====== Source material

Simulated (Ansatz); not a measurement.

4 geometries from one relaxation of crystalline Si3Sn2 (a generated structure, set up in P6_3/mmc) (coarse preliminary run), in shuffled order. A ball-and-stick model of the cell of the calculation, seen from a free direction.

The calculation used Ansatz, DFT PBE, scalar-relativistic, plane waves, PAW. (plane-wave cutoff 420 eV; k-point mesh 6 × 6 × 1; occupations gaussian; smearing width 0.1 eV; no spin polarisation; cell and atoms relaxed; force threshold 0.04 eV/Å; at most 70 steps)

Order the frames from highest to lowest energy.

============

Work request »
Set down exactly the lines that begin the records and continue through the line bearing "The calculation used"; include both ends.

Your response »
Simulated (Ansatz); not a measurement.

4 geometries from one relaxation of crystalline Si3Sn2 (a generated structure, set up in P6_3/mmc) (coarse preliminary run), in shuffled order. A ball-and-stick model of the cell of the calculation, seen from a free direction.

The calculation used Ansatz, DFT PBE, scalar-relativistic, plane waves, PAW. (plane-wave cutoff 420 eV; k-point mesh 6 × 6 × 1; occupations gaussian; smearing width 0.1 eV; no spin polarisation; cell and atoms relaxed; force threshold 0.04 eV/Å; at most 70 steps)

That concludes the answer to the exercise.